§ **DATA UNDER STUDY**

★ ★ ★ ★

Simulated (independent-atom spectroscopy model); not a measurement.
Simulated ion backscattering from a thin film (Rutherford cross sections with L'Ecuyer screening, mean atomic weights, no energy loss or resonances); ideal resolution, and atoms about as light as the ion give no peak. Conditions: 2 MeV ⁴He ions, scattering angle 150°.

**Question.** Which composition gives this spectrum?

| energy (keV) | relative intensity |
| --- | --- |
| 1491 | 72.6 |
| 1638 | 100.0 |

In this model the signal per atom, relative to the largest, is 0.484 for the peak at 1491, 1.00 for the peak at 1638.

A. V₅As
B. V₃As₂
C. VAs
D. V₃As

★ ★ ★ ★

§ **EXERCISE**
Reproduce the data in full, exactly.

§ **EXERCISE RESULT**
Simulated (independent-atom spectroscopy model); not a measurement.
Simulated ion backscattering from a thin film (Rutherford cross sections with L'Ecuyer screening, mean atomic weights, no energy loss or resonances); ideal resolution, and atoms about as light as the ion give no peak. Conditions: 2 MeV ⁴He ions, scattering angle 150°.

**Question.** Which composition gives this spectrum?

| energy (keV) | relative intensity |
| --- | --- |
| 1491 | 72.6 |
| 1638 | 100.0 |

In this model the signal per atom, relative to the largest, is 0.484 for the peak at 1491, 1.00 for the peak at 1638.

A. V₅As
B. V₃As₂
C. VAs
D. V₃As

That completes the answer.